** Opening Input data block **

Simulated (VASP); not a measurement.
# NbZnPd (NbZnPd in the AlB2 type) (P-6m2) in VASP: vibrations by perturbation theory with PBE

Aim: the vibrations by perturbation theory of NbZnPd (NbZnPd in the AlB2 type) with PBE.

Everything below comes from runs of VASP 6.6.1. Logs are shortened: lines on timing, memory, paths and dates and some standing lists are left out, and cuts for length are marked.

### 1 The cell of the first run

** Closing Input data block **

Scan the records above for the lines holding "Aim: the vibrations" and "Everything below comes". Transcribe those two and every line between them word for word, and no others.

■ Response box ■
Aim: the vibrations by perturbation theory of NbZnPd (NbZnPd in the AlB2 type) with PBE.

Everything below comes from runs of VASP 6.6.1. Logs are shortened: lines on timing, memory, paths and dates and some standing lists are left out, and cuts for length are marked.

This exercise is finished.